Material supplied
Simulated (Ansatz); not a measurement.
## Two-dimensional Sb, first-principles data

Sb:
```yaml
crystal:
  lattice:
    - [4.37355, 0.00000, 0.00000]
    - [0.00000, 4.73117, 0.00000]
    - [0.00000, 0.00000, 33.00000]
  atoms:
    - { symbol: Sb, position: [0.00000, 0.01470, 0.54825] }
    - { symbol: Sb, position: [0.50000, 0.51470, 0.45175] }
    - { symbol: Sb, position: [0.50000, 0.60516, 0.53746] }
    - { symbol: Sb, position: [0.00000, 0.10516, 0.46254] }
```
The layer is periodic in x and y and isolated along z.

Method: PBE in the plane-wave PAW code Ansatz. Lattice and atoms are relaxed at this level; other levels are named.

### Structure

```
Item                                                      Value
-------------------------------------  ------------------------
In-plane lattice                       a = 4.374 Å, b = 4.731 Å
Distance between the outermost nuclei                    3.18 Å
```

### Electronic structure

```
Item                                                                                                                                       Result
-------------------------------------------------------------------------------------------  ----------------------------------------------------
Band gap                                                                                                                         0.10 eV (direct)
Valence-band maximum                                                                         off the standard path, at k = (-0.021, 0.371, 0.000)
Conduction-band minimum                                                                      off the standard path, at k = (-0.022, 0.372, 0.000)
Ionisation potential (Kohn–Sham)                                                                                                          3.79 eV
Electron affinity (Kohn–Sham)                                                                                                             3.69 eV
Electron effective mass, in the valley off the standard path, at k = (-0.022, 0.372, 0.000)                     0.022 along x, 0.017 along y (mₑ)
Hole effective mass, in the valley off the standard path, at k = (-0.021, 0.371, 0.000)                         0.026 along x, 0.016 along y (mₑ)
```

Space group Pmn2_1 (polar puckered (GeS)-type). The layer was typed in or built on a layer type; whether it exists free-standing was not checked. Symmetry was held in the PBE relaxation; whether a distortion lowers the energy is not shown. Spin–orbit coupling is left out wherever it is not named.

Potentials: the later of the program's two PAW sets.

Required action
Every line from the start of the material above through the line that contains "The layer is" must be written out exactly, with both ends included.

Task solution
Simulated (Ansatz); not a measurement.
## Two-dimensional Sb, first-principles data

Sb:
```yaml
crystal:
  lattice:
    - [4.37355, 0.00000, 0.00000]
    - [0.00000, 4.73117, 0.00000]
    - [0.00000, 0.00000, 33.00000]
  atoms:
    - { symbol: Sb, position: [0.00000, 0.01470, 0.54825] }
    - { symbol: Sb, position: [0.50000, 0.51470, 0.45175] }
    - { symbol: Sb, position: [0.50000, 0.60516, 0.53746] }
    - { symbol: Sb, position: [0.00000, 0.10516, 0.46254] }
```
The layer is periodic in x and y and isolated along z.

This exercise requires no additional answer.